──────
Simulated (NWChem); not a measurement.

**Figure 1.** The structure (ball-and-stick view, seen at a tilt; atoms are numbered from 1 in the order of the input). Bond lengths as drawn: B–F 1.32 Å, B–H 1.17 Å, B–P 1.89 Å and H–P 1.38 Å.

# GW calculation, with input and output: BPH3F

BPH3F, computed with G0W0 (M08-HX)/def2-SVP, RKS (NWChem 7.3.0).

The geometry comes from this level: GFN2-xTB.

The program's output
──────

> [WORK REQUEST]: After locating the line with "# GW calculation, with" in the material above, return it and each line after it exactly, ending at the line with "The geometry comes from this level: GFN2-xTB.".

> [RESULT]:
# GW calculation, with input and output: BPH3F

BPH3F, computed with G0W0 (M08-HX)/def2-SVP, RKS (NWChem 7.3.0).

The geometry comes from this level: GFN2-xTB.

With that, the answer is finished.